◆ Data under study:
——
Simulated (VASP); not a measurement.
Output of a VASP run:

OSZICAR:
——

From the first line of the listing above through the line that contains "Output of a", retype every line exactly, and write nothing else.

Simulated (VASP); not a measurement.
Output of a VASP run:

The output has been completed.